== Segment start ==

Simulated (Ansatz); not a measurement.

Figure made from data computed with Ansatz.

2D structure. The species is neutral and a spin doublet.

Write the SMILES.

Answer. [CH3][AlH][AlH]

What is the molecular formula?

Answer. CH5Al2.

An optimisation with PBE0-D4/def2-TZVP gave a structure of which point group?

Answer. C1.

== Segment end ==

Restate the entire listing verbatim.

**WRITTEN RESPONSE:**
Simulated (Ansatz); not a measurement.

Figure made from data computed with Ansatz.

2D structure. The species is neutral and a spin doublet.

Write the SMILES.

Answer. [CH3][AlH][AlH]

What is the molecular formula?

Answer. CH5Al2.

An optimisation with PBE0-D4/def2-TZVP gave a structure of which point group?

Answer. C1.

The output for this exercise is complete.